Information given:
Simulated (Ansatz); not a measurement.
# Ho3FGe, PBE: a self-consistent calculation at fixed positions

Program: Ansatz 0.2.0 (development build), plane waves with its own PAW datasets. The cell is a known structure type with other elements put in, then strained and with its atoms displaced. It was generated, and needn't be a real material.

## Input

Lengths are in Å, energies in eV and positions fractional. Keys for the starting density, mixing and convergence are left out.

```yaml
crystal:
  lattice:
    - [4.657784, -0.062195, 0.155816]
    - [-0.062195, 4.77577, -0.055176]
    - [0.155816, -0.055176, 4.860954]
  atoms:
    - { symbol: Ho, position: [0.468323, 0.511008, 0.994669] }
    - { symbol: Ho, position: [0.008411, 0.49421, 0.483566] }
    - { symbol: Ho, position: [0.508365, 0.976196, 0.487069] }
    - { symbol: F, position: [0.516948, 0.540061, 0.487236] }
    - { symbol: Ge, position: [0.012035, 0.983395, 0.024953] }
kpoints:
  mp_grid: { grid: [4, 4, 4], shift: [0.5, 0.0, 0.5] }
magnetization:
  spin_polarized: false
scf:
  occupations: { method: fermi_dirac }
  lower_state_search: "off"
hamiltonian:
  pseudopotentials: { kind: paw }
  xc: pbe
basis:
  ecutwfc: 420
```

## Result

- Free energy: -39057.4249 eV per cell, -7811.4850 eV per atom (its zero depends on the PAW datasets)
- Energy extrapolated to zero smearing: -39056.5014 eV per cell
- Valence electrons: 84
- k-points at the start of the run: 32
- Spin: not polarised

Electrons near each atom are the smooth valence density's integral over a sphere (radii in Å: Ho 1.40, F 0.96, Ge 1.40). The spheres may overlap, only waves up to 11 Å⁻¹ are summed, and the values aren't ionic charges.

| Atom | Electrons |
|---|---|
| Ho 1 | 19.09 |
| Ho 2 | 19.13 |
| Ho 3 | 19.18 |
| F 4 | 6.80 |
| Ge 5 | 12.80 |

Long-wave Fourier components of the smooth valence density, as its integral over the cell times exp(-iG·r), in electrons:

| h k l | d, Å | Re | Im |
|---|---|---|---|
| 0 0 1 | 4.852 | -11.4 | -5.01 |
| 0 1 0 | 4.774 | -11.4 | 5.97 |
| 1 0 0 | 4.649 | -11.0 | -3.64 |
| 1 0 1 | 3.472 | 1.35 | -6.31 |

Work instruction: Reproduce the entries above exactly, but only the lines between the line holding "Electrons near each" and the line holding "2 | 19.13 |", inclusive.

Problem solution:
Electrons near each atom are the smooth valence density's integral over a sphere (radii in Å: Ho 1.40, F 0.96, Ge 1.40). The spheres may overlap, only waves up to 11 Å⁻¹ are summed, and the values aren't ionic charges.

| Atom | Electrons |
|---|---|
| Ho 1 | 19.09 |
| Ho 2 | 19.13 |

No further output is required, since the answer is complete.